**Work request:**
Return each record exactly as it appears, so that nothing is dropped or altered.

**Data under study:**
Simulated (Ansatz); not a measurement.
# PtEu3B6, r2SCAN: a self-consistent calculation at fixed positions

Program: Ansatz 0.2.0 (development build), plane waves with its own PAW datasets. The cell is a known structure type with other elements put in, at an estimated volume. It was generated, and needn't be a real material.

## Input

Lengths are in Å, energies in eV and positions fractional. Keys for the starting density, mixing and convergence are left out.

**Your response:**
Simulated (Ansatz); not a measurement.
# PtEu3B6, r2SCAN: a self-consistent calculation at fixed positions

Program: Ansatz 0.2.0 (development build), plane waves with its own PAW datasets. The cell is a known structure type with other elements put in, at an estimated volume. It was generated, and needn't be a real material.

## Input

Lengths are in Å, energies in eV and positions fractional. Keys for the starting density, mixing and convergence are left out.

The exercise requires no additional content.